● **ASSIGNMENT**: Return every line of the listing below, unchanged, from its first line to the line holding "one is relaxed?", that line included.

● **DATA RECORDS**:
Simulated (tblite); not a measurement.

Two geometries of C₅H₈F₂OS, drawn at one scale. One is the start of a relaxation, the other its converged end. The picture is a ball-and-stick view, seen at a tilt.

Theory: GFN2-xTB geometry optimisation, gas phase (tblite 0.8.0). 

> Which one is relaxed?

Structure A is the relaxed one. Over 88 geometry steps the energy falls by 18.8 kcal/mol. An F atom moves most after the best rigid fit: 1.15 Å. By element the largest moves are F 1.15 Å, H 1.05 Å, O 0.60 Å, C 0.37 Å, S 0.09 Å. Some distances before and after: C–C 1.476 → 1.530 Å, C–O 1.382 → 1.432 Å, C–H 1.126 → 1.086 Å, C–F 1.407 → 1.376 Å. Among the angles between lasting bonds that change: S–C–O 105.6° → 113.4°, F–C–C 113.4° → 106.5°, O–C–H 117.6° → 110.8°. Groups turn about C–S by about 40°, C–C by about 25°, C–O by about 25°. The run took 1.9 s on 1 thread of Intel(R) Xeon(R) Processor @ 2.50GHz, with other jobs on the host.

● **RESPONSE AREA**:
Simulated (tblite); not a measurement.

Two geometries of C₅H₈F₂OS, drawn at one scale. One is the start of a relaxation, the other its converged end. The picture is a ball-and-stick view, seen at a tilt.

Theory: GFN2-xTB geometry optimisation, gas phase (tblite 0.8.0). 

> Which one is relaxed?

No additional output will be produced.